- [Material provided]
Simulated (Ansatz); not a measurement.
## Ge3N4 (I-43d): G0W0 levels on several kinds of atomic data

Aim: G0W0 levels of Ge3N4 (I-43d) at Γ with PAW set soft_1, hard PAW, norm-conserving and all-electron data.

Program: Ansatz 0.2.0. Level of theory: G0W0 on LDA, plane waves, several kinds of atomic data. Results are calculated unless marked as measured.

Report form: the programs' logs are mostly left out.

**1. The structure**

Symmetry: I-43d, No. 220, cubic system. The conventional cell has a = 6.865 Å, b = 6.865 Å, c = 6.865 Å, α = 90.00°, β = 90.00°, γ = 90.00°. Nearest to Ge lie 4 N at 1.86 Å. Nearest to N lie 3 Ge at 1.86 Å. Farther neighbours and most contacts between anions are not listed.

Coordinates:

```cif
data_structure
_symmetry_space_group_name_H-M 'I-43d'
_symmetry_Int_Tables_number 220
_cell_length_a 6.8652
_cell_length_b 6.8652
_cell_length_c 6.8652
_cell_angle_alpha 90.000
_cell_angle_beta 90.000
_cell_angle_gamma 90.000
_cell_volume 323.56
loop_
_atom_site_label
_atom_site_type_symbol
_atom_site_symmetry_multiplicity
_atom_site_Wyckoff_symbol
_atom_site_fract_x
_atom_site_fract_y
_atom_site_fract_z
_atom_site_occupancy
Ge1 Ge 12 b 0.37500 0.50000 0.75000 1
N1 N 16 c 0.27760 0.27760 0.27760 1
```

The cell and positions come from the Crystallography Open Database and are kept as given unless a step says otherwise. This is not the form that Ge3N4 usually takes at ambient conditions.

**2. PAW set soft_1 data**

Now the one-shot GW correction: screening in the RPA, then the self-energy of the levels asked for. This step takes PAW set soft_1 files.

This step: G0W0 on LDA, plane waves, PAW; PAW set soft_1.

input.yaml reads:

- [Brief] What is wanted is every line from the first line of the entries through the line that contains "Now the one-shot", given again exactly.

- [Solution]
Simulated (Ansatz); not a measurement.
## Ge3N4 (I-43d): G0W0 levels on several kinds of atomic data

Aim: G0W0 levels of Ge3N4 (I-43d) at Γ with PAW set soft_1, hard PAW, norm-conserving and all-electron data.

Program: Ansatz 0.2.0. Level of theory: G0W0 on LDA, plane waves, several kinds of atomic data. Results are calculated unless marked as measured.

Report form: the programs' logs are mostly left out.

**1. The structure**

Symmetry: I-43d, No. 220, cubic system. The conventional cell has a = 6.865 Å, b = 6.865 Å, c = 6.865 Å, α = 90.00°, β = 90.00°, γ = 90.00°. Nearest to Ge lie 4 N at 1.86 Å. Nearest to N lie 3 Ge at 1.86 Å. Farther neighbours and most contacts between anions are not listed.

Coordinates:

```cif
data_structure
_symmetry_space_group_name_H-M 'I-43d'
_symmetry_Int_Tables_number 220
_cell_length_a 6.8652
_cell_length_b 6.8652
_cell_length_c 6.8652
_cell_angle_alpha 90.000
_cell_angle_beta 90.000
_cell_angle_gamma 90.000
_cell_volume 323.56
loop_
_atom_site_label
_atom_site_type_symbol
_atom_site_symmetry_multiplicity
_atom_site_Wyckoff_symbol
_atom_site_fract_x
_atom_site_fract_y
_atom_site_fract_z
_atom_site_occupancy
Ge1 Ge 12 b 0.37500 0.50000 0.75000 1
N1 N 16 c 0.27760 0.27760 0.27760 1
```

The cell and positions come from the Crystallography Open Database and are kept as given unless a step says otherwise. This is not the form that Ge3N4 usually takes at ambient conditions.

**2. PAW set soft_1 data**

Now the one-shot GW correction: screening in the RPA, then the self-energy of the levels asked for. This step takes PAW set soft_1 files.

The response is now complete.